## Brief
The lines to extract run from the first line of the entries through the line that contains "- Spin: not polarised"; reproduce exactly those lines and no others.

## Records shown
※ ※ ※

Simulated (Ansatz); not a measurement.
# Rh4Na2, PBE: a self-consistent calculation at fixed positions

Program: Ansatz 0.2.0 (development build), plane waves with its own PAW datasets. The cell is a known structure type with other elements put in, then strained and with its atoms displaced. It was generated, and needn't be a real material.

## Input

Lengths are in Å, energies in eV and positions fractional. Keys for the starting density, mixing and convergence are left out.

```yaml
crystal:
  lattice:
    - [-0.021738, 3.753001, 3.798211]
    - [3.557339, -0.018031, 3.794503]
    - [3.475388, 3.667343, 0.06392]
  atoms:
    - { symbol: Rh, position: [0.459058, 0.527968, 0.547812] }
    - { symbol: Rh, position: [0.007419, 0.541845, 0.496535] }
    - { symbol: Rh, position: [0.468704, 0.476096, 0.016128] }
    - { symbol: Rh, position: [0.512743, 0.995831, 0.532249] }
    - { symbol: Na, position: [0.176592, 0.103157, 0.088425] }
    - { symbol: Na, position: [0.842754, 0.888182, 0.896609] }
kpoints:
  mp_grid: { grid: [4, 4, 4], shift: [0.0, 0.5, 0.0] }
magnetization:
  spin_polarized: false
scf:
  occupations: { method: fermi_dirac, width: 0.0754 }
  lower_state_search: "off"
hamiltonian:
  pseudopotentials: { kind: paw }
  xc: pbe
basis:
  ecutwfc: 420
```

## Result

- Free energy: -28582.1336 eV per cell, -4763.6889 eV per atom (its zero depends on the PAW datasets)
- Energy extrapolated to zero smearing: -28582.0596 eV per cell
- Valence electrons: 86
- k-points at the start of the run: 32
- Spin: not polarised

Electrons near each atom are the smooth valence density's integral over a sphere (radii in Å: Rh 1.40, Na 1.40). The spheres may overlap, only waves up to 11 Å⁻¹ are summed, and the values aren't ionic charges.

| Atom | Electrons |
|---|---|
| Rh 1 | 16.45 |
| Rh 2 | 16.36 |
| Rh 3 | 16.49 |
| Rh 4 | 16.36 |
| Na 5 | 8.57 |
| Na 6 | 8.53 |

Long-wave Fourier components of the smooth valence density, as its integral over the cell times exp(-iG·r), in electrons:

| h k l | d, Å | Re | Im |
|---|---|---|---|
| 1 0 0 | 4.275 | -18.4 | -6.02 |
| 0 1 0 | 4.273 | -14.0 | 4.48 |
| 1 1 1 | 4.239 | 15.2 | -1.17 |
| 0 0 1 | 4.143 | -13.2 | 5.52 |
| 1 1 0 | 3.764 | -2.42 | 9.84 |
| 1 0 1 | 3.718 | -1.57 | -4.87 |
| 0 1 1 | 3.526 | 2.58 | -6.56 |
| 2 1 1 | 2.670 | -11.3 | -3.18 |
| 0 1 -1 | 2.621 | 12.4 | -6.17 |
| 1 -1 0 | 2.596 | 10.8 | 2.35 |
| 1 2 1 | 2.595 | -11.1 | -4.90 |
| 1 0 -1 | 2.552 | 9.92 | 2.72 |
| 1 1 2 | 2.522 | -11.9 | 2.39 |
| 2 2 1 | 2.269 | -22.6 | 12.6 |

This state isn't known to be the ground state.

※ ※ ※

## Your response
Simulated (Ansatz); not a measurement.
# Rh4Na2, PBE: a self-consistent calculation at fixed positions

Program: Ansatz 0.2.0 (development build), plane waves with its own PAW datasets. The cell is a known structure type with other elements put in, then strained and with its atoms displaced. It was generated, and needn't be a real material.

## Input

Lengths are in Å, energies in eV and positions fractional. Keys for the starting density, mixing and convergence are left out.

```yaml
crystal:
  lattice:
    - [-0.021738, 3.753001, 3.798211]
    - [3.557339, -0.018031, 3.794503]
    - [3.475388, 3.667343, 0.06392]
  atoms:
    - { symbol: Rh, position: [0.459058, 0.527968, 0.547812] }
    - { symbol: Rh, position: [0.007419, 0.541845, 0.496535] }
    - { symbol: Rh, position: [0.468704, 0.476096, 0.016128] }
    - { symbol: Rh, position: [0.512743, 0.995831, 0.532249] }
    - { symbol: Na, position: [0.176592, 0.103157, 0.088425] }
    - { symbol: Na, position: [0.842754, 0.888182, 0.896609] }
kpoints:
  mp_grid: { grid: [4, 4, 4], shift: [0.0, 0.5, 0.0] }
magnetization:
  spin_polarized: false
scf:
  occupations: { method: fermi_dirac, width: 0.0754 }
  lower_state_search: "off"
hamiltonian:
  pseudopotentials: { kind: paw }
  xc: pbe
basis:
  ecutwfc: 420
```

## Result

- Free energy: -28582.1336 eV per cell, -4763.6889 eV per atom (its zero depends on the PAW datasets)
- Energy extrapolated to zero smearing: -28582.0596 eV per cell
- Valence electrons: 86
- k-points at the start of the run: 32
- Spin: not polarised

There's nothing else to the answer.